◆ Work order ◆
Word for word, please restate the lines from the beginning of the data through the line in which "# Th2S2O2, r2SCAN: a" appears.

......

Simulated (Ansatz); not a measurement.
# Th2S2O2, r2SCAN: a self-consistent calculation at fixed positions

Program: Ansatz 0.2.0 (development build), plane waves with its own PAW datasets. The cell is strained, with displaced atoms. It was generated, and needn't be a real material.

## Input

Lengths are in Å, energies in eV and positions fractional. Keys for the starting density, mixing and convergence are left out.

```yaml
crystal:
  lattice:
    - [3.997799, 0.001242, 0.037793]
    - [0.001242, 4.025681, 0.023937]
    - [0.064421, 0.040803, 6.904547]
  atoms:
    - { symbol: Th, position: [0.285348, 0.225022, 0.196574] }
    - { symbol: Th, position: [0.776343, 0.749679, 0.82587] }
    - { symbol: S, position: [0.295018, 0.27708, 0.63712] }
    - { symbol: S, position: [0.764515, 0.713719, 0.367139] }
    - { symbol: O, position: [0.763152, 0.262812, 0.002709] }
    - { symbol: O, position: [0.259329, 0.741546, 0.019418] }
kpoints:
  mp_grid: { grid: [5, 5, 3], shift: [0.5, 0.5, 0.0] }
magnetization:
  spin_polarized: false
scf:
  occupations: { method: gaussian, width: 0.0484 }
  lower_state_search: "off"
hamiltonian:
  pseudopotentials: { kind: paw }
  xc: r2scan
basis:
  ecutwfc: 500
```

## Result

......

◆ Response area ◆
Simulated (Ansatz); not a measurement.
# Th2S2O2, r2SCAN: a self-consistent calculation at fixed positions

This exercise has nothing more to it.